── Supplied entries ──
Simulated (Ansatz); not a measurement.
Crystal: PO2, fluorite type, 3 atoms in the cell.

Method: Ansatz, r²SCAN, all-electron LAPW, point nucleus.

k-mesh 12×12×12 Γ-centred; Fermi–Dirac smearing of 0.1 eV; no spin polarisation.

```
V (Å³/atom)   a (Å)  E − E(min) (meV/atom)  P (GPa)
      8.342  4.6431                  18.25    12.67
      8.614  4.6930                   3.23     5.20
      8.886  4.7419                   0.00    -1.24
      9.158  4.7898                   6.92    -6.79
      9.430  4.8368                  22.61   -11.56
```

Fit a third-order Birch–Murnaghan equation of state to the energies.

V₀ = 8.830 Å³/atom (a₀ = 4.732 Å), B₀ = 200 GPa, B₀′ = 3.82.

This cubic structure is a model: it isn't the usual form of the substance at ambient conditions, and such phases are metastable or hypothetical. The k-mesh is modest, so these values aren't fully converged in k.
───

• **Work task**
Would you restate, word for word, every line of the listing from its first line through the line with "V₀ = 8.830 Å³/atom"?

• **Response area**
Simulated (Ansatz); not a measurement.
Crystal: PO2, fluorite type, 3 atoms in the cell.

Method: Ansatz, r²SCAN, all-electron LAPW, point nucleus.

k-mesh 12×12×12 Γ-centred; Fermi–Dirac smearing of 0.1 eV; no spin polarisation.

```
V (Å³/atom)   a (Å)  E − E(min) (meV/atom)  P (GPa)
      8.342  4.6431                  18.25    12.67
      8.614  4.6930                   3.23     5.20
      8.886  4.7419                   0.00    -1.24
      9.158  4.7898                   6.92    -6.79
      9.430  4.8368                  22.61   -11.56
```

Fit a third-order Birch–Murnaghan equation of state to the energies.

V₀ = 8.830 Å³/atom (a₀ = 4.732 Å), B₀ = 200 GPa, B₀′ = 3.82.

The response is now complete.